» EXERCISE: Repeat verbatim, and only, the lines of the data below, beginning at the line that contains "# Varying the input for Pb" and stopping after the line that contains "The run converges in 6 SCF iterations on 21".

----------------------------------------

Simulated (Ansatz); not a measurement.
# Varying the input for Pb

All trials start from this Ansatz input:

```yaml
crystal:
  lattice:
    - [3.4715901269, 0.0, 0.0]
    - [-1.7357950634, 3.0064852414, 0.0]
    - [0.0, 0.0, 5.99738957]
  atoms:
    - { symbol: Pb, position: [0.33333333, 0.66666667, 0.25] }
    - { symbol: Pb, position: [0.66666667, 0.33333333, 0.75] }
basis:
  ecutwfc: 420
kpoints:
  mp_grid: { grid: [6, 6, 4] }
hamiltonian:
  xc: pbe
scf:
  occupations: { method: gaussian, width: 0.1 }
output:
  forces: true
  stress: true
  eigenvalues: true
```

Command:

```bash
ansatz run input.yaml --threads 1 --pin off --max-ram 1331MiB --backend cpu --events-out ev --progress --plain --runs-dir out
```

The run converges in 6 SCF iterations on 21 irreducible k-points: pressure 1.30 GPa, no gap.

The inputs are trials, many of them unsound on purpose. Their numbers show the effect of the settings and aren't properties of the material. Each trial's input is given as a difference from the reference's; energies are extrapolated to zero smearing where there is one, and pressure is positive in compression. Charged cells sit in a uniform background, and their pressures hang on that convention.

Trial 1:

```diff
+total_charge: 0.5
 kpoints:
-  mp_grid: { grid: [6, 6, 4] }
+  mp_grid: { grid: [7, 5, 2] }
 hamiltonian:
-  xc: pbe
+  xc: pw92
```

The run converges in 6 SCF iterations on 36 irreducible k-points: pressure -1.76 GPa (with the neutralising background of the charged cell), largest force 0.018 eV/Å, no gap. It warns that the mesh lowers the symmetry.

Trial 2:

----------------------------------------

» ANSWER AREA:
# Varying the input for Pb

All trials start from this Ansatz input:

```yaml
crystal:
  lattice:
    - [3.4715901269, 0.0, 0.0]
    - [-1.7357950634, 3.0064852414, 0.0]
    - [0.0, 0.0, 5.99738957]
  atoms:
    - { symbol: Pb, position: [0.33333333, 0.66666667, 0.25] }
    - { symbol: Pb, position: [0.66666667, 0.33333333, 0.75] }
basis:
  ecutwfc: 420
kpoints:
  mp_grid: { grid: [6, 6, 4] }
hamiltonian:
  xc: pbe
scf:
  occupations: { method: gaussian, width: 0.1 }
output:
  forces: true
  stress: true
  eigenvalues: true
```

Command:

```bash
ansatz run input.yaml --threads 1 --pin off --max-ram 1331MiB --backend cpu --events-out ev --progress --plain --runs-dir out
```

The run converges in 6 SCF iterations on 21 irreducible k-points: pressure 1.30 GPa, no gap.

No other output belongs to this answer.